● Activity
Output the records that follow, with every character intact.

************

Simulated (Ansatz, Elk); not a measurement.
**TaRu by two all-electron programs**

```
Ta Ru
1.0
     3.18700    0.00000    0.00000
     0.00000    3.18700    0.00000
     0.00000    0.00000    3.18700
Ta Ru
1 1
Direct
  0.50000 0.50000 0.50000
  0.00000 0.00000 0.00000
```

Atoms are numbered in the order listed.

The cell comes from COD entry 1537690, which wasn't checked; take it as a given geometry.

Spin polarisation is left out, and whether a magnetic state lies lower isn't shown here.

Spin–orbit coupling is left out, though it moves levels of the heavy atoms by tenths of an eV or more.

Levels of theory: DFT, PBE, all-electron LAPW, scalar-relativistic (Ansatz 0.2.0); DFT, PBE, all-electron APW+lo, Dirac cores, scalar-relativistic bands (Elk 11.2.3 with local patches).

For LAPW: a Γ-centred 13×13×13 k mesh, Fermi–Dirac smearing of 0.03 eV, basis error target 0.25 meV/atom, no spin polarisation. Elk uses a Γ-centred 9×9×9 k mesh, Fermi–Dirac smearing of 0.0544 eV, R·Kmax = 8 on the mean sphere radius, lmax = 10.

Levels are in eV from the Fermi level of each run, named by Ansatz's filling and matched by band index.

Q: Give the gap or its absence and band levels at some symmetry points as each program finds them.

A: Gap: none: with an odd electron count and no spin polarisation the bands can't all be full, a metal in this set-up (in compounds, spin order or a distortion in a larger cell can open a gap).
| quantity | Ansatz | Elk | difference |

************

● Written solution
Simulated (Ansatz, Elk); not a measurement.
**TaRu by two all-electron programs**

```
Ta Ru
1.0
     3.18700    0.00000    0.00000
     0.00000    3.18700    0.00000
     0.00000    0.00000    3.18700
Ta Ru
1 1
Direct
  0.50000 0.50000 0.50000
  0.00000 0.00000 0.00000
```

Atoms are numbered in the order listed.

The cell comes from COD entry 1537690, which wasn't checked; take it as a given geometry.

Spin polarisation is left out, and whether a magnetic state lies lower isn't shown here.

Spin–orbit coupling is left out, though it moves levels of the heavy atoms by tenths of an eV or more.

Levels of theory: DFT, PBE, all-electron LAPW, scalar-relativistic (Ansatz 0.2.0); DFT, PBE, all-electron APW+lo, Dirac cores, scalar-relativistic bands (Elk 11.2.3 with local patches).

For LAPW: a Γ-centred 13×13×13 k mesh, Fermi–Dirac smearing of 0.03 eV, basis error target 0.25 meV/atom, no spin polarisation. Elk uses a Γ-centred 9×9×9 k mesh, Fermi–Dirac smearing of 0.0544 eV, R·Kmax = 8 on the mean sphere radius, lmax = 10.

Levels are in eV from the Fermi level of each run, named by Ansatz's filling and matched by band index.

Q: Give the gap or its absence and band levels at some symmetry points as each program finds them.

A: Gap: none: with an odd electron count and no spin polarisation the bands can't all be full, a metal in this set-up (in compounds, spin order or a distortion in a larger cell can open a gap).
| quantity | Ansatz | Elk | difference |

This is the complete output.